→ **Dataset records**
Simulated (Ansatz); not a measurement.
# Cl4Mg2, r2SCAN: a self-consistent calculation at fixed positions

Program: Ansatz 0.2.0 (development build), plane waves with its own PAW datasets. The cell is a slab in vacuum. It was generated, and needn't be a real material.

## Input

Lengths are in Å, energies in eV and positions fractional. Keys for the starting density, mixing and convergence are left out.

→ **Requirement**
Restate the full data above, keeping each word intact.

→ **Reply**
Simulated (Ansatz); not a measurement.
# Cl4Mg2, r2SCAN: a self-consistent calculation at fixed positions

Program: Ansatz 0.2.0 (development build), plane waves with its own PAW datasets. The cell is a slab in vacuum. It was generated, and needn't be a real material.

## Input

Lengths are in Å, energies in eV and positions fractional. Keys for the starting density, mixing and convergence are left out.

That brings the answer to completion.